Only one stretch of the data below is wanted: the lines from the one with "Run with plane-wave" through the one with "The computed numbers", repeated exactly.

DATA RECORDS Block Start

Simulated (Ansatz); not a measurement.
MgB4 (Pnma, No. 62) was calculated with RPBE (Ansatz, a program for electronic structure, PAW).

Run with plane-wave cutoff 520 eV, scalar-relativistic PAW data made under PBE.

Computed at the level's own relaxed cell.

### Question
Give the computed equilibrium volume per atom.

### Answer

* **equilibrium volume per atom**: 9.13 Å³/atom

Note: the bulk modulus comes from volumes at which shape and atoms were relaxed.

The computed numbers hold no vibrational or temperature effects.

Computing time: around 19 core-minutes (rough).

DATA RECORDS Block End

WRITTEN SOLUTION:
Run with plane-wave cutoff 520 eV, scalar-relativistic PAW data made under PBE.

Computed at the level's own relaxed cell.

### Question
Give the computed equilibrium volume per atom.

### Answer

* **equilibrium volume per atom**: 9.13 Å³/atom

Note: the bulk modulus comes from volumes at which shape and atoms were relaxed.

The computed numbers hold no vibrational or temperature effects.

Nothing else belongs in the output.